» Excerpted records
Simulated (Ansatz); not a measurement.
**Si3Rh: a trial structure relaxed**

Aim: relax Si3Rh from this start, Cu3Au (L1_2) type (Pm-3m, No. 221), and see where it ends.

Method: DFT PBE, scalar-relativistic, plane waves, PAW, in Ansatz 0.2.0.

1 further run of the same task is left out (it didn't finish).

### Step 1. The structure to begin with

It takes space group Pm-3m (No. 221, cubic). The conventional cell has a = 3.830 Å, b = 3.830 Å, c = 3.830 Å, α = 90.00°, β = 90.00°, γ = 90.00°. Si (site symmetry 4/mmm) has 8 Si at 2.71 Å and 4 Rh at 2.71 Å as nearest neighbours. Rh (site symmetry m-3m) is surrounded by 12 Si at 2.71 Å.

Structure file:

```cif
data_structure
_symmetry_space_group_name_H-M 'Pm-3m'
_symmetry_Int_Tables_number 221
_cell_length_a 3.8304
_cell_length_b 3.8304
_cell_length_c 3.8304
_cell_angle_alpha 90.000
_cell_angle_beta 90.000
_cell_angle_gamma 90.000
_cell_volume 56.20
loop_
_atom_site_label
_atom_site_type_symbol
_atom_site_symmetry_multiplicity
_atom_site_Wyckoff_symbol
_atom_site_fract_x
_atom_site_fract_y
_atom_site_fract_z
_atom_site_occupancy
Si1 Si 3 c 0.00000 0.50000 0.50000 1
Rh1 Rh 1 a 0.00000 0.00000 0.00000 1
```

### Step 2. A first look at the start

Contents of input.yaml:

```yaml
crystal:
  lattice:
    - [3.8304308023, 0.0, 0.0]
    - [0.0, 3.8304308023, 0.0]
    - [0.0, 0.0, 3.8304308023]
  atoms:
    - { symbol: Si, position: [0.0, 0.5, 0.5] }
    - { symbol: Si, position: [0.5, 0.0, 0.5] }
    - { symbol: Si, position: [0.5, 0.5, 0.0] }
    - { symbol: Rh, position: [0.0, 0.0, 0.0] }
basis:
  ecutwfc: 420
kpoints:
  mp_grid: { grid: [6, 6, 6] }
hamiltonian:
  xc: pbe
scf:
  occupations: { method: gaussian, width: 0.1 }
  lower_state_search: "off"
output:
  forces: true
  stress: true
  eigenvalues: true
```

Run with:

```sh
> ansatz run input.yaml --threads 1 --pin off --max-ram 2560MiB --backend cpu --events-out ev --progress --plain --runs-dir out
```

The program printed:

» Work item
Up to and including the line that contains "### Step 1. The structure to begin with", restate each line of the material above word for word, beginning with its first line.

» Your response
Simulated (Ansatz); not a measurement.
**Si3Rh: a trial structure relaxed**

Aim: relax Si3Rh from this start, Cu3Au (L1_2) type (Pm-3m, No. 221), and see where it ends.

Method: DFT PBE, scalar-relativistic, plane waves, PAW, in Ansatz 0.2.0.

1 further run of the same task is left out (it didn't finish).

### Step 1. The structure to begin with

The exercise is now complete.